• [DATA FOR ANALYSIS]
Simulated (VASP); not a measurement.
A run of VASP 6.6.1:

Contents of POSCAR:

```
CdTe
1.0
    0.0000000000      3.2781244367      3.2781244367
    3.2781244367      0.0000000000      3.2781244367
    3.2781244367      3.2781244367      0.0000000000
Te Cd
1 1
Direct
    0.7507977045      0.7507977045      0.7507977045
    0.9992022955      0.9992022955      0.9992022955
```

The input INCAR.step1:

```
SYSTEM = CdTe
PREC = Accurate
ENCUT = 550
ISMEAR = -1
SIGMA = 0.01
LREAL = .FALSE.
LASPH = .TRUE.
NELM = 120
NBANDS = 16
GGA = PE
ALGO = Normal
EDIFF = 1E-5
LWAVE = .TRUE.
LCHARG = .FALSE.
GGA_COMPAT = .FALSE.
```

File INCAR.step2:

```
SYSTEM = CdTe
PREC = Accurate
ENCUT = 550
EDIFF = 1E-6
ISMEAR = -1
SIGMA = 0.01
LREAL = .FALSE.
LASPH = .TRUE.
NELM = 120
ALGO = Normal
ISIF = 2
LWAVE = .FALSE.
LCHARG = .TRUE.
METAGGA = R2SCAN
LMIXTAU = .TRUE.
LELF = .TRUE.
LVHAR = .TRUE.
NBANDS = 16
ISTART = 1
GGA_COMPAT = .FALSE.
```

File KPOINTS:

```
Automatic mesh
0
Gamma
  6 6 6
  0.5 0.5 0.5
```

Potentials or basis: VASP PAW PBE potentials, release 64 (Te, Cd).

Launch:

• [WORK INSTRUCTION] Copy exactly the opening line of the material, the line bearing "Potentials or basis: VASP", and every line between them. Include nothing else.

• [TASK SOLUTION]
Simulated (VASP); not a measurement.
A run of VASP 6.6.1:

Contents of POSCAR:

```
CdTe
1.0
    0.0000000000      3.2781244367      3.2781244367
    3.2781244367      0.0000000000      3.2781244367
    3.2781244367      3.2781244367      0.0000000000
Te Cd
1 1
Direct
    0.7507977045      0.7507977045      0.7507977045
    0.9992022955      0.9992022955      0.9992022955
```

The input INCAR.step1:

```
SYSTEM = CdTe
PREC = Accurate
ENCUT = 550
ISMEAR = -1
SIGMA = 0.01
LREAL = .FALSE.
LASPH = .TRUE.
NELM = 120
NBANDS = 16
GGA = PE
ALGO = Normal
EDIFF = 1E-5
LWAVE = .TRUE.
LCHARG = .FALSE.
GGA_COMPAT = .FALSE.
```

File INCAR.step2:

```
SYSTEM = CdTe
PREC = Accurate
ENCUT = 550
EDIFF = 1E-6
ISMEAR = -1
SIGMA = 0.01
LREAL = .FALSE.
LASPH = .TRUE.
NELM = 120
ALGO = Normal
ISIF = 2
LWAVE = .FALSE.
LCHARG = .TRUE.
METAGGA = R2SCAN
LMIXTAU = .TRUE.
LELF = .TRUE.
LVHAR = .TRUE.
NBANDS = 16
ISTART = 1
GGA_COMPAT = .FALSE.
```

File KPOINTS:

```
Automatic mesh
0
Gamma
  6 6 6
  0.5 0.5 0.5
```

Potentials or basis: VASP PAW PBE potentials, release 64 (Te, Cd).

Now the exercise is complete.